ASSIGNMENT: Write out the data below exactly, from its first line to the line containing "[100], [110], [111].", that line included.

STORED DATA:
>>>
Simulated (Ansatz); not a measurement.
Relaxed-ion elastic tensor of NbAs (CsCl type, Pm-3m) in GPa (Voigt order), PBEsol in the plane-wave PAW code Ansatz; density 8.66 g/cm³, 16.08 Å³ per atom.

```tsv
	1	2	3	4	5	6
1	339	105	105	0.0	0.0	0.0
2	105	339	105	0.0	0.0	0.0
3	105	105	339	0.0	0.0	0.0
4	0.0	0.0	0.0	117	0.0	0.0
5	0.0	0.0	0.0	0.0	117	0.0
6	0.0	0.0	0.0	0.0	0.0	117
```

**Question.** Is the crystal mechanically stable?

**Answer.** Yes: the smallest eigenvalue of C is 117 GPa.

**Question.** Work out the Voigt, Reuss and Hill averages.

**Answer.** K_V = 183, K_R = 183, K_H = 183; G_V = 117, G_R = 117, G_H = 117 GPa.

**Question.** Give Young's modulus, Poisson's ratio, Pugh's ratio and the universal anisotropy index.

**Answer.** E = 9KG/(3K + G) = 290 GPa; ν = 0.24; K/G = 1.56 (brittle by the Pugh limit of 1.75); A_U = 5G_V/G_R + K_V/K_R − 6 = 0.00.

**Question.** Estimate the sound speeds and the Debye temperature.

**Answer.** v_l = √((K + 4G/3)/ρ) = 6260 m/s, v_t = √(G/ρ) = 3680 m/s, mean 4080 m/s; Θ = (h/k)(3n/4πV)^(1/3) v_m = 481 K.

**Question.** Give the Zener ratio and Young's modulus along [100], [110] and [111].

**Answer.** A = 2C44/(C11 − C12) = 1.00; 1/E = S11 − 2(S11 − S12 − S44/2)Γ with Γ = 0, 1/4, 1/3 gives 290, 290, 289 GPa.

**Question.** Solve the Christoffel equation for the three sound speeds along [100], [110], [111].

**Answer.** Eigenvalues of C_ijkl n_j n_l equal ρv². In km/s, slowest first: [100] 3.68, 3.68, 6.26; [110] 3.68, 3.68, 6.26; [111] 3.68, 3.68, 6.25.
<<<

ANSWER SECTION:
Simulated (Ansatz); not a measurement.
Relaxed-ion elastic tensor of NbAs (CsCl type, Pm-3m) in GPa (Voigt order), PBEsol in the plane-wave PAW code Ansatz; density 8.66 g/cm³, 16.08 Å³ per atom.

```tsv
	1	2	3	4	5	6
1	339	105	105	0.0	0.0	0.0
2	105	339	105	0.0	0.0	0.0
3	105	105	339	0.0	0.0	0.0
4	0.0	0.0	0.0	117	0.0	0.0
5	0.0	0.0	0.0	0.0	117	0.0
6	0.0	0.0	0.0	0.0	0.0	117
```

**Question.** Is the crystal mechanically stable?

**Answer.** Yes: the smallest eigenvalue of C is 117 GPa.

**Question.** Work out the Voigt, Reuss and Hill averages.

**Answer.** K_V = 183, K_R = 183, K_H = 183; G_V = 117, G_R = 117, G_H = 117 GPa.

**Question.** Give Young's modulus, Poisson's ratio, Pugh's ratio and the universal anisotropy index.

**Answer.** E = 9KG/(3K + G) = 290 GPa; ν = 0.24; K/G = 1.56 (brittle by the Pugh limit of 1.75); A_U = 5G_V/G_R + K_V/K_R − 6 = 0.00.

**Question.** Estimate the sound speeds and the Debye temperature.

**Answer.** v_l = √((K + 4G/3)/ρ) = 6260 m/s, v_t = √(G/ρ) = 3680 m/s, mean 4080 m/s; Θ = (h/k)(3n/4πV)^(1/3) v_m = 481 K.

**Question.** Give the Zener ratio and Young's modulus along [100], [110] and [111].

**Answer.** A = 2C44/(C11 − C12) = 1.00; 1/E = S11 − 2(S11 − S12 − S44/2)Γ with Γ = 0, 1/4, 1/3 gives 290, 290, 289 GPa.

**Question.** Solve the Christoffel equation for the three sound speeds along [100], [110], [111].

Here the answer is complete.